From the first record below to the last, retype each one exactly.

## [Supplied material]
——————

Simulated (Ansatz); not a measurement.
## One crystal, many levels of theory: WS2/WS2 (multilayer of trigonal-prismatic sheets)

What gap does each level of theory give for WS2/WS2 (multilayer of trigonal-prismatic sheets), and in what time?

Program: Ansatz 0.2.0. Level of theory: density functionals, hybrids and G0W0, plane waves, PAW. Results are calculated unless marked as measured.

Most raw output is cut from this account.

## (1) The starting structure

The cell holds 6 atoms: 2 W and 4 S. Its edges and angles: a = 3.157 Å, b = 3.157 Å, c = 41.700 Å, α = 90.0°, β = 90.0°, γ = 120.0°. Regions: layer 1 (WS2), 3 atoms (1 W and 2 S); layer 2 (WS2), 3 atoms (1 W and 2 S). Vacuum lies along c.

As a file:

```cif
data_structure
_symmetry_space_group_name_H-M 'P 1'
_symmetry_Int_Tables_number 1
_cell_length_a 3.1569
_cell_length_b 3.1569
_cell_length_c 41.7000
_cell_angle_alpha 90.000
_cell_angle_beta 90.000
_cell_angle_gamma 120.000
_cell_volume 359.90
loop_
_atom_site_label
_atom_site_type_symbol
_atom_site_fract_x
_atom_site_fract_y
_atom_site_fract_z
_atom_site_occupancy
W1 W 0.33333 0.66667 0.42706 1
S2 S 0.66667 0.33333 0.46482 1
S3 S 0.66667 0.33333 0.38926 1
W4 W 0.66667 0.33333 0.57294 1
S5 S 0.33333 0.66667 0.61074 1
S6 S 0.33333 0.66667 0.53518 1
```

——————

## [Exercise answer]
Simulated (Ansatz); not a measurement.
## One crystal, many levels of theory: WS2/WS2 (multilayer of trigonal-prismatic sheets)

What gap does each level of theory give for WS2/WS2 (multilayer of trigonal-prismatic sheets), and in what time?

Program: Ansatz 0.2.0. Level of theory: density functionals, hybrids and G0W0, plane waves, PAW. Results are calculated unless marked as measured.

Most raw output is cut from this account.

## (1) The starting structure

The cell holds 6 atoms: 2 W and 4 S. Its edges and angles: a = 3.157 Å, b = 3.157 Å, c = 41.700 Å, α = 90.0°, β = 90.0°, γ = 120.0°. Regions: layer 1 (WS2), 3 atoms (1 W and 2 S); layer 2 (WS2), 3 atoms (1 W and 2 S). Vacuum lies along c.

As a file:

```cif
data_structure
_symmetry_space_group_name_H-M 'P 1'
_symmetry_Int_Tables_number 1
_cell_length_a 3.1569
_cell_length_b 3.1569
_cell_length_c 41.7000
_cell_angle_alpha 90.000
_cell_angle_beta 90.000
_cell_angle_gamma 120.000
_cell_volume 359.90
loop_
_atom_site_label
_atom_site_type_symbol
_atom_site_fract_x
_atom_site_fract_y
_atom_site_fract_z
_atom_site_occupancy
W1 W 0.33333 0.66667 0.42706 1
S2 S 0.66667 0.33333 0.46482 1
S3 S 0.66667 0.33333 0.38926 1
W4 W 0.66667 0.33333 0.57294 1
S5 S 0.33333 0.66667 0.61074 1
S6 S 0.33333 0.66667 0.53518 1
```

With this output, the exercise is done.